[Opening RECORD EXCERPTS section]
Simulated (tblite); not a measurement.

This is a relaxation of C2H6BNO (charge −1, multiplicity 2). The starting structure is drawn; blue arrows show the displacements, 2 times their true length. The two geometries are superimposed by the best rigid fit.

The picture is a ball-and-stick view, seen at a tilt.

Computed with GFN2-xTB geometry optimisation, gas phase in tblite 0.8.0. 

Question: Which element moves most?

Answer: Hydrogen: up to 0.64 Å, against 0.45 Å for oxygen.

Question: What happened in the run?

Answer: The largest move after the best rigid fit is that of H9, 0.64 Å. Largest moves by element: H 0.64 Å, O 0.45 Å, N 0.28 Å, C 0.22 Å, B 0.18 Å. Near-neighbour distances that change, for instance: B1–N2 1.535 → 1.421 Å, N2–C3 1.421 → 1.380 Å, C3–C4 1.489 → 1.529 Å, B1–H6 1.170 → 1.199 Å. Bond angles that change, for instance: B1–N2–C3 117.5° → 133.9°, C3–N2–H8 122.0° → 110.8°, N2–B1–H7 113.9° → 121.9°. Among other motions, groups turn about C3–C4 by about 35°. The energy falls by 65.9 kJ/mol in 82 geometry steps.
[Closing RECORD EXCERPTS section]

**WORK ITEM:** Write out, from the lines above, only those from the line with "Answer: Hydrogen: up" to the line with "Question: What happened in the run?", exactly as given, including the first and the last.

**RESPONSE:**
Answer: Hydrogen: up to 0.64 Å, against 0.45 Å for oxygen.

Question: What happened in the run?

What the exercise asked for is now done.